[Brief] Please copy, exactly as they appear below, the lines from the one containing "Some settings of" through the one containing "of the input).*".

### Provided information ###
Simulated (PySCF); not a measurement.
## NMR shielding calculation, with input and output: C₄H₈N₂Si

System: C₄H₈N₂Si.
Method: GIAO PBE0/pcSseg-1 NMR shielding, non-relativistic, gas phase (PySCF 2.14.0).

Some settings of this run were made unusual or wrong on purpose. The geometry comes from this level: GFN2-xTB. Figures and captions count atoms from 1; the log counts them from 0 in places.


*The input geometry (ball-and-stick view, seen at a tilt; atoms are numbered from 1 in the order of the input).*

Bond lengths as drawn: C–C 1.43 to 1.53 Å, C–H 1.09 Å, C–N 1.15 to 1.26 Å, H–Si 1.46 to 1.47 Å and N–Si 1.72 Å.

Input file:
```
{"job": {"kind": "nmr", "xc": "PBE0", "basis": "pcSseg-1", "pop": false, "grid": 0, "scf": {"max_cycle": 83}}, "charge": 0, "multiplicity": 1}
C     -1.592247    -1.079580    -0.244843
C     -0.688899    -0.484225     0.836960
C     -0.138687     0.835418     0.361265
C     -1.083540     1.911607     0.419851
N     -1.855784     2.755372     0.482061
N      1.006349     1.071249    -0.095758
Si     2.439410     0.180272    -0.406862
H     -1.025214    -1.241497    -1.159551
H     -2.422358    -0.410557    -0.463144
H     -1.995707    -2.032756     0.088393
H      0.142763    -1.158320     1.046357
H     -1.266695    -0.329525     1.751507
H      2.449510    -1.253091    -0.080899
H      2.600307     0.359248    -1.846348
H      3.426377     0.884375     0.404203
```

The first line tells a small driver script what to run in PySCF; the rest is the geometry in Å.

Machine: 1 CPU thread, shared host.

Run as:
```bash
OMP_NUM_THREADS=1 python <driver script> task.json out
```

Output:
###

[Expected answer]
Some settings of this run were made unusual or wrong on purpose. The geometry comes from this level: GFN2-xTB. Figures and captions count atoms from 1; the log counts them from 0 in places.


*The input geometry (ball-and-stick view, seen at a tilt; atoms are numbered from 1 in the order of the input).*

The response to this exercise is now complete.